In the entries below, find the line with "# free-standing square" and the line with "Quantum ESPRESSO and". Return those two lines and all lines between them, exactly.

━━━━━ INFORMATION PROVIDED ━━━━━
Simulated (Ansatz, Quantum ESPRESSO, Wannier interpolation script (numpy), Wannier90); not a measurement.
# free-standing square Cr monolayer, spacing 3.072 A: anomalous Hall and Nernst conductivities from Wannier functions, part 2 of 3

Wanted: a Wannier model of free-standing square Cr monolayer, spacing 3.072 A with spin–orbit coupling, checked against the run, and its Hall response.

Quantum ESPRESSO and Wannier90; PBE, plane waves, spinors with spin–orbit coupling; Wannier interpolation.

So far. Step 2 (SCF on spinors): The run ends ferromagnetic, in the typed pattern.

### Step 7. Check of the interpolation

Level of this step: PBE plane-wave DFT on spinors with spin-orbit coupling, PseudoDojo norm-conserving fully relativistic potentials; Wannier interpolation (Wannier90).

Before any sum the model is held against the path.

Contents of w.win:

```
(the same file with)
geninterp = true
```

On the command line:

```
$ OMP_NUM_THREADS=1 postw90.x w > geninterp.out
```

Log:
━━━━━

YOUR SOLUTION:
# free-standing square Cr monolayer, spacing 3.072 A: anomalous Hall and Nernst conductivities from Wannier functions, part 2 of 3

Wanted: a Wannier model of free-standing square Cr monolayer, spacing 3.072 A with spin–orbit coupling, checked against the run, and its Hall response.

Quantum ESPRESSO and Wannier90; PBE, plane waves, spinors with spin–orbit coupling; Wannier interpolation.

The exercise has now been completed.